** ASSIGNMENT **
Write out, word for word, every line in the data below from the one containing "gap, if any?**" to the one containing "A semiconductor at", both of them included.

[DATASET EXTRACT Boundary: Start]

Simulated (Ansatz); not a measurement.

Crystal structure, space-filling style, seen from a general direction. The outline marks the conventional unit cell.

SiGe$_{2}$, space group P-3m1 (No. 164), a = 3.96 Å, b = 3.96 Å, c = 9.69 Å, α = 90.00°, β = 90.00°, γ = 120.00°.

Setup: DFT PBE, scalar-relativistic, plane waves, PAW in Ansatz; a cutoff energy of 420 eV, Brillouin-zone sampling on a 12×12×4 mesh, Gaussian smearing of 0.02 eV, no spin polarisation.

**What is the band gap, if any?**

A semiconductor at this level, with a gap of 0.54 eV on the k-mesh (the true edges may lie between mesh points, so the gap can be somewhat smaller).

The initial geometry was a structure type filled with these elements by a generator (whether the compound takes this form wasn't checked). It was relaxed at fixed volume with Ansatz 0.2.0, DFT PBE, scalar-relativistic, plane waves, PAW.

[DATASET EXTRACT Boundary: End]

** RESULT **
**What is the band gap, if any?**

A semiconductor at this level, with a gap of 0.54 eV on the k-mesh (the true edges may lie between mesh points, so the gap can be somewhat smaller).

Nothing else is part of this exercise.